■ **ACTION ITEM**
Starting with the first line of the data that follows, transcribe every line verbatim until the line containing "Direct, 0.41 eV." has been transcribed.

══ SOURCE DATA
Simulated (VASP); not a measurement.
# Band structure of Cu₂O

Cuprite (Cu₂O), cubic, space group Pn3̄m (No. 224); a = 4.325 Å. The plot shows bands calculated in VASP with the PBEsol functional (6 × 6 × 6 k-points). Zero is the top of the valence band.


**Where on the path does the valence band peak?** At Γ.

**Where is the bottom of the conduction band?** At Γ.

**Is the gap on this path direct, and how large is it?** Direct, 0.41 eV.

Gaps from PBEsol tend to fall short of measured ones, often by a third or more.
════

■ **EXERCISE RESULT**
Simulated (VASP); not a measurement.
# Band structure of Cu₂O

Cuprite (Cu₂O), cubic, space group Pn3̄m (No. 224); a = 4.325 Å. The plot shows bands calculated in VASP with the PBEsol functional (6 × 6 × 6 k-points). Zero is the top of the valence band.


**Where on the path does the valence band peak?** At Γ.

**Where is the bottom of the conduction band?** At Γ.

**Is the gap on this path direct, and how large is it?** Direct, 0.41 eV.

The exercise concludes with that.